**EXCERPTED DATA**
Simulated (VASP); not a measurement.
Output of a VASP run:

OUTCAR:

**WORK INSTRUCTION**
Give back every line from the beginning of the records through the line holding "Output of a", exactly as it reads, and leave out the rest.

**EXERCISE RESPONSE**
Simulated (VASP); not a measurement.
Output of a VASP run:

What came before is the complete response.